REQUIREMENT | From the records below, copy out exactly the lines from the one containing "# 7Li and 35Cl NMR of Cs2LiYCl6, calculated" to the one containing "The cell is", both included. Add nothing else.

---------- RECORD EXTRACTS

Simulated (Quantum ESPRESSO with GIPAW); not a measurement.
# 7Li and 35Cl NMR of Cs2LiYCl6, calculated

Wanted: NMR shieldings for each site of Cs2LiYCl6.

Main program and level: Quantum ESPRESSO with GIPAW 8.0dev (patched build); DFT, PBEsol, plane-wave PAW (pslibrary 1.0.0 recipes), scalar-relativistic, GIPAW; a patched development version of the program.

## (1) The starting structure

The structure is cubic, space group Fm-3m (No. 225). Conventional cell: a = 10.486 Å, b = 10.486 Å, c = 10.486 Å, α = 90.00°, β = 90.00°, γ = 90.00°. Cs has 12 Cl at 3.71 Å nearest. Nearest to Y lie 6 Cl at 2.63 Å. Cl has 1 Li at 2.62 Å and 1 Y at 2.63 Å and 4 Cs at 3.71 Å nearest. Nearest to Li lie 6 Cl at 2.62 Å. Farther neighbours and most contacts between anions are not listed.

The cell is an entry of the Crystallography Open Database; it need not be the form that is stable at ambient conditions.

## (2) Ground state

--------------------

EXERCISE RESULT |
# 7Li and 35Cl NMR of Cs2LiYCl6, calculated

Wanted: NMR shieldings for each site of Cs2LiYCl6.

Main program and level: Quantum ESPRESSO with GIPAW 8.0dev (patched build); DFT, PBEsol, plane-wave PAW (pslibrary 1.0.0 recipes), scalar-relativistic, GIPAW; a patched development version of the program.

## (1) The starting structure

The structure is cubic, space group Fm-3m (No. 225). Conventional cell: a = 10.486 Å, b = 10.486 Å, c = 10.486 Å, α = 90.00°, β = 90.00°, γ = 90.00°. Cs has 12 Cl at 3.71 Å nearest. Nearest to Y lie 6 Cl at 2.63 Å. Cl has 1 Li at 2.62 Å and 1 Y at 2.63 Å and 4 Cs at 3.71 Å nearest. Nearest to Li lie 6 Cl at 2.62 Å. Farther neighbours and most contacts between anions are not listed.

The cell is an entry of the Crystallography Open Database; it need not be the form that is stable at ambient conditions.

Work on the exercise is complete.